Work item
Return only the lines from the top of the material through the line marked by "memory | 1.1 GiB |", unaltered.

_ _ _ _
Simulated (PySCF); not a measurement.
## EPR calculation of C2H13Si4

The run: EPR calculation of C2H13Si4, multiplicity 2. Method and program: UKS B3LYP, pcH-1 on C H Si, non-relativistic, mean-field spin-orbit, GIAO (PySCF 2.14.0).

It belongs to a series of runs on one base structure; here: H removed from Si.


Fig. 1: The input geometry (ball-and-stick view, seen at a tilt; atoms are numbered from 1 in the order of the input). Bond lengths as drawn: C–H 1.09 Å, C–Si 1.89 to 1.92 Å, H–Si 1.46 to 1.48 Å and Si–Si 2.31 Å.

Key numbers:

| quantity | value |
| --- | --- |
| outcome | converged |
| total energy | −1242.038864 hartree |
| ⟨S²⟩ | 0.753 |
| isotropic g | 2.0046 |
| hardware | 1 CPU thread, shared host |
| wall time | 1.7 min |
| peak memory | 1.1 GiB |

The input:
_ _ _ _

Answer box
Simulated (PySCF); not a measurement.
## EPR calculation of C2H13Si4

The run: EPR calculation of C2H13Si4, multiplicity 2. Method and program: UKS B3LYP, pcH-1 on C H Si, non-relativistic, mean-field spin-orbit, GIAO (PySCF 2.14.0).

It belongs to a series of runs on one base structure; here: H removed from Si.


Fig. 1: The input geometry (ball-and-stick view, seen at a tilt; atoms are numbered from 1 in the order of the input). Bond lengths as drawn: C–H 1.09 Å, C–Si 1.89 to 1.92 Å, H–Si 1.46 to 1.48 Å and Si–Si 2.31 Å.

Key numbers:

| quantity | value |
| --- | --- |
| outcome | converged |
| total energy | −1242.038864 hartree |
| ⟨S²⟩ | 0.753 |
| isotropic g | 2.0046 |
| hardware | 1 CPU thread, shared host |
| wall time | 1.7 min |
| peak memory | 1.1 GiB |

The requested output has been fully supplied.